ACTIVITY
Although the data below holds other lines too, output only those from the line with "Method: Kohn–Sham DFT" up to and including the line with "plane (+2.85 %)", exactly as they appear.

※
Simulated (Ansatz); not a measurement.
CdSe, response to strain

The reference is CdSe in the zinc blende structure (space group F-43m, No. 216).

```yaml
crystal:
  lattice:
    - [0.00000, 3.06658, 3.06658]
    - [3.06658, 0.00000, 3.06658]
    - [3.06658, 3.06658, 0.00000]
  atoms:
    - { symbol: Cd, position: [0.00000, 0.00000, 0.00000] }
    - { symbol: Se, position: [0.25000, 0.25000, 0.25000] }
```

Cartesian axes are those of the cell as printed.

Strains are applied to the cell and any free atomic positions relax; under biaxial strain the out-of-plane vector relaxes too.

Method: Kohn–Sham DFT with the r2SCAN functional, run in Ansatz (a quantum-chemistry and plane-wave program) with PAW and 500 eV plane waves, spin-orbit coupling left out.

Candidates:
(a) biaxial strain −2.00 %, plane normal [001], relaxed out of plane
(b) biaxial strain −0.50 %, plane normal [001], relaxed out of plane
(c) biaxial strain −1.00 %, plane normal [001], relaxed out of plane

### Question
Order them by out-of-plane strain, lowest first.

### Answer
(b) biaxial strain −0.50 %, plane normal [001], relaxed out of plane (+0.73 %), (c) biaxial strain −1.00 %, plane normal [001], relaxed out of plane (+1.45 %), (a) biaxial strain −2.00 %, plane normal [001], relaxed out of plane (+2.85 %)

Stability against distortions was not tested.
※

ANSWER BOX
Method: Kohn–Sham DFT with the r2SCAN functional, run in Ansatz (a quantum-chemistry and plane-wave program) with PAW and 500 eV plane waves, spin-orbit coupling left out.

Candidates:
(a) biaxial strain −2.00 %, plane normal [001], relaxed out of plane
(b) biaxial strain −0.50 %, plane normal [001], relaxed out of plane
(c) biaxial strain −1.00 %, plane normal [001], relaxed out of plane

### Question
Order them by out-of-plane strain, lowest first.

### Answer
(b) biaxial strain −0.50 %, plane normal [001], relaxed out of plane (+0.73 %), (c) biaxial strain −1.00 %, plane normal [001], relaxed out of plane (+1.45 %), (a) biaxial strain −2.00 %, plane normal [001], relaxed out of plane (+2.85 %)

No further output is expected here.